▶ _DATASET ENTRIES_
Content starts

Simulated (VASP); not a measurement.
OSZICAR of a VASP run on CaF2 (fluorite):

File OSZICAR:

Content ends

▶ _REQUIREMENT_
Write out all the records again, exactly as they appear.

▶ _RESULT_
Simulated (VASP); not a measurement.
OSZICAR of a VASP run on CaF2 (fluorite):

File OSZICAR:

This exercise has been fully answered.